**TASK ITEM:**
Each record that follows must be printed exactly as given.

BEGIN
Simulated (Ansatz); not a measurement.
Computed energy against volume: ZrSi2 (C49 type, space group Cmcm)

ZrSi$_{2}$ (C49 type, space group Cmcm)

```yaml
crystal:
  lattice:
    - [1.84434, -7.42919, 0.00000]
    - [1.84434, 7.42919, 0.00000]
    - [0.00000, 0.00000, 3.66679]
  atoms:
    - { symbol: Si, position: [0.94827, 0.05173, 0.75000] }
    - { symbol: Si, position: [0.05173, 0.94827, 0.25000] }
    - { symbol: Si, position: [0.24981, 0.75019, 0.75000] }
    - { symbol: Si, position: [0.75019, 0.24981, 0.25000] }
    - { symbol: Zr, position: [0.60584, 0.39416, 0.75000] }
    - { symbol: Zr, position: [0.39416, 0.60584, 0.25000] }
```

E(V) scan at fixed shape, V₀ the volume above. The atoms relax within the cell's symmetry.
END

**ANSWER SECTION:**
Simulated (Ansatz); not a measurement.
Computed energy against volume: ZrSi2 (C49 type, space group Cmcm)

ZrSi$_{2}$ (C49 type, space group Cmcm)

```yaml
crystal:
  lattice:
    - [1.84434, -7.42919, 0.00000]
    - [1.84434, 7.42919, 0.00000]
    - [0.00000, 0.00000, 3.66679]
  atoms:
    - { symbol: Si, position: [0.94827, 0.05173, 0.75000] }
    - { symbol: Si, position: [0.05173, 0.94827, 0.25000] }
    - { symbol: Si, position: [0.24981, 0.75019, 0.75000] }
    - { symbol: Si, position: [0.75019, 0.24981, 0.25000] }
    - { symbol: Zr, position: [0.60584, 0.39416, 0.75000] }
    - { symbol: Zr, position: [0.39416, 0.60584, 0.25000] }
```

E(V) scan at fixed shape, V₀ the volume above. The atoms relax within the cell's symmetry.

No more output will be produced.